- [SOURCE INFORMATION]:
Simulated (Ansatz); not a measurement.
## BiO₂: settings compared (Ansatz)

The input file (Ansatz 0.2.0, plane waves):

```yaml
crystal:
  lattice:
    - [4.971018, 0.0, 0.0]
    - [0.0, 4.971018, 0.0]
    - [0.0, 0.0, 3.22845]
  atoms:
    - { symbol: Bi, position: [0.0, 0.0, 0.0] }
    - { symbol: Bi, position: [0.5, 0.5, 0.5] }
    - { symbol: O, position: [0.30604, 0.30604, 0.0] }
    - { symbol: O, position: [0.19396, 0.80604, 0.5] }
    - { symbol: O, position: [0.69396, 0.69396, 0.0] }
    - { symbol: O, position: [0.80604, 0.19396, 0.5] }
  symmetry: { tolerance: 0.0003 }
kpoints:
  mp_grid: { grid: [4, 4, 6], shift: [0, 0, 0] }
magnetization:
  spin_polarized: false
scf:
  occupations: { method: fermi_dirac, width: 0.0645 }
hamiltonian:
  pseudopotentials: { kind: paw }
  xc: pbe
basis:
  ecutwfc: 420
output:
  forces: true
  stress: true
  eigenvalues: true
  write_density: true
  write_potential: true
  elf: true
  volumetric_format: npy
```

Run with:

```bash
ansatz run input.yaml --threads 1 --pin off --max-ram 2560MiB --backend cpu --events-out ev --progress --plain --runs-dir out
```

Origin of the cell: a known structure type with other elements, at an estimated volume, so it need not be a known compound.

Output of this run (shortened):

- [EXERCISE]: Take the lines above from the one containing "The input file" down to the one containing "Origin of the", and transcribe them exactly, both ends included.

- [TASK ANSWER]:
The input file (Ansatz 0.2.0, plane waves):

```yaml
crystal:
  lattice:
    - [4.971018, 0.0, 0.0]
    - [0.0, 4.971018, 0.0]
    - [0.0, 0.0, 3.22845]
  atoms:
    - { symbol: Bi, position: [0.0, 0.0, 0.0] }
    - { symbol: Bi, position: [0.5, 0.5, 0.5] }
    - { symbol: O, position: [0.30604, 0.30604, 0.0] }
    - { symbol: O, position: [0.19396, 0.80604, 0.5] }
    - { symbol: O, position: [0.69396, 0.69396, 0.0] }
    - { symbol: O, position: [0.80604, 0.19396, 0.5] }
  symmetry: { tolerance: 0.0003 }
kpoints:
  mp_grid: { grid: [4, 4, 6], shift: [0, 0, 0] }
magnetization:
  spin_polarized: false
scf:
  occupations: { method: fermi_dirac, width: 0.0645 }
hamiltonian:
  pseudopotentials: { kind: paw }
  xc: pbe
basis:
  ecutwfc: 420
output:
  forces: true
  stress: true
  eigenvalues: true
  write_density: true
  write_potential: true
  elf: true
  volumetric_format: npy
```

Run with:

```bash
ansatz run input.yaml --threads 1 --pin off --max-ram 2560MiB --backend cpu --events-out ev --progress --plain --runs-dir out
```

Origin of the cell: a known structure type with other elements, at an estimated volume, so it need not be a known compound.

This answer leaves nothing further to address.